WORK INSTRUCTION: Below are several entries. Transcribe exactly those lines that fall from the one with "Alike in both" through the one with "the same quantities?", end lines included.

SUPPLIED MATERIAL:
****************
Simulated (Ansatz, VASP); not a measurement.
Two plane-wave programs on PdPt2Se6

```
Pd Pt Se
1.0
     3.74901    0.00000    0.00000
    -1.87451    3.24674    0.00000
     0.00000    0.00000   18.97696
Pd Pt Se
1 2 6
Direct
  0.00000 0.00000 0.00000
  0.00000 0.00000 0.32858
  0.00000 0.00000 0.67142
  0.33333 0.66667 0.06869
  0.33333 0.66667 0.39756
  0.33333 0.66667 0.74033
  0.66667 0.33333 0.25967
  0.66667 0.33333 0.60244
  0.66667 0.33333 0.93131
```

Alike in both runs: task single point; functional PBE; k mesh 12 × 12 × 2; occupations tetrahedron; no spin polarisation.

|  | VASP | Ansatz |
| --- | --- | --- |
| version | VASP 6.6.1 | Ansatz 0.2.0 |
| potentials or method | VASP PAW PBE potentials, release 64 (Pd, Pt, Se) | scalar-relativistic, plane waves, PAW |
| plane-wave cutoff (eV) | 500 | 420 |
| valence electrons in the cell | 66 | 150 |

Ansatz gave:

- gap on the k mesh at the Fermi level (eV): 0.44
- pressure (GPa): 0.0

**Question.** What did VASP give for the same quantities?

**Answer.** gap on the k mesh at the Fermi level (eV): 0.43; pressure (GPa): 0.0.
****************

EXERCISE SOLUTION:
Alike in both runs: task single point; functional PBE; k mesh 12 × 12 × 2; occupations tetrahedron; no spin polarisation.

|  | VASP | Ansatz |
| --- | --- | --- |
| version | VASP 6.6.1 | Ansatz 0.2.0 |
| potentials or method | VASP PAW PBE potentials, release 64 (Pd, Pt, Se) | scalar-relativistic, plane waves, PAW |
| plane-wave cutoff (eV) | 500 | 420 |
| valence electrons in the cell | 66 | 150 |

Ansatz gave:

- gap on the k mesh at the Fermi level (eV): 0.44
- pressure (GPa): 0.0

**Question.** What did VASP give for the same quantities?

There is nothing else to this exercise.